Work order: Reproduce this listing from its first line through the line with "Free-standing layer in", inclusive, leaving out all that follows.

Listed records Start Marker

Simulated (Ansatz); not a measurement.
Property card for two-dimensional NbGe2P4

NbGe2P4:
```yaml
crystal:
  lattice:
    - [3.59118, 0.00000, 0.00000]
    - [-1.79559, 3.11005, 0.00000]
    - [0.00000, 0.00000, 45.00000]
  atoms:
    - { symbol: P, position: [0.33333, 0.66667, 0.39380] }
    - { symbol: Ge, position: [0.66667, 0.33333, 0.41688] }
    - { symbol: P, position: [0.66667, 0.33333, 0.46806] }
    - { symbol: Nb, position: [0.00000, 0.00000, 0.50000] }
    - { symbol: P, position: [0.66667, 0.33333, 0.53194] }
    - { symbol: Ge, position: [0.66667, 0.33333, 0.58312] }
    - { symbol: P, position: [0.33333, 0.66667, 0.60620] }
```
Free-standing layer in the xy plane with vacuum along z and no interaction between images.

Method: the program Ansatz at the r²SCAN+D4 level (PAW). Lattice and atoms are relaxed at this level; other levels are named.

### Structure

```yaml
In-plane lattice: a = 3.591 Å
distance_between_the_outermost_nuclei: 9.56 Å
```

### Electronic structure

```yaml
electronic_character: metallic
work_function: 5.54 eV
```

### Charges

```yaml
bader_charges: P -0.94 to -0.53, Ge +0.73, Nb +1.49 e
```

Listed records End Marker

Response area:
Simulated (Ansatz); not a measurement.
Property card for two-dimensional NbGe2P4

NbGe2P4:
```yaml
crystal:
  lattice:
    - [3.59118, 0.00000, 0.00000]
    - [-1.79559, 3.11005, 0.00000]
    - [0.00000, 0.00000, 45.00000]
  atoms:
    - { symbol: P, position: [0.33333, 0.66667, 0.39380] }
    - { symbol: Ge, position: [0.66667, 0.33333, 0.41688] }
    - { symbol: P, position: [0.66667, 0.33333, 0.46806] }
    - { symbol: Nb, position: [0.00000, 0.00000, 0.50000] }
    - { symbol: P, position: [0.66667, 0.33333, 0.53194] }
    - { symbol: Ge, position: [0.66667, 0.33333, 0.58312] }
    - { symbol: P, position: [0.33333, 0.66667, 0.60620] }
```
Free-standing layer in the xy plane with vacuum along z and no interaction between images.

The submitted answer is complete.